= Beginning of Section =

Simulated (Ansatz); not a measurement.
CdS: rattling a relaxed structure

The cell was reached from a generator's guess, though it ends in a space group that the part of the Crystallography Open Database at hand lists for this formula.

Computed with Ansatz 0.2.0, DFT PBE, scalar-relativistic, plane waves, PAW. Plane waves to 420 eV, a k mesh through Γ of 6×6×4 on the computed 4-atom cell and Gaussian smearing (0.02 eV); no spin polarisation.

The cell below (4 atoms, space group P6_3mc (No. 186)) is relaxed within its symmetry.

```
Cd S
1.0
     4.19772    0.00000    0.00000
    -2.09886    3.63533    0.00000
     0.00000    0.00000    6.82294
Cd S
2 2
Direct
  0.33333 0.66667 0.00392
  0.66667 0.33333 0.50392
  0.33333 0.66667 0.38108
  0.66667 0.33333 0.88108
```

= End of Section =

Every entry needs to be copied exactly as it was written.

Simulated (Ansatz); not a measurement.
CdS: rattling a relaxed structure

The cell was reached from a generator's guess, though it ends in a space group that the part of the Crystallography Open Database at hand lists for this formula.

Computed with Ansatz 0.2.0, DFT PBE, scalar-relativistic, plane waves, PAW. Plane waves to 420 eV, a k mesh through Γ of 6×6×4 on the computed 4-atom cell and Gaussian smearing (0.02 eV); no spin polarisation.

The cell below (4 atoms, space group P6_3mc (No. 186)) is relaxed within its symmetry.

```
Cd S
1.0
     4.19772    0.00000    0.00000
    -2.09886    3.63533    0.00000
     0.00000    0.00000    6.82294
Cd S
2 2
Direct
  0.33333 0.66667 0.00392
  0.66667 0.33333 0.50392
  0.33333 0.66667 0.38108
  0.66667 0.33333 0.88108
```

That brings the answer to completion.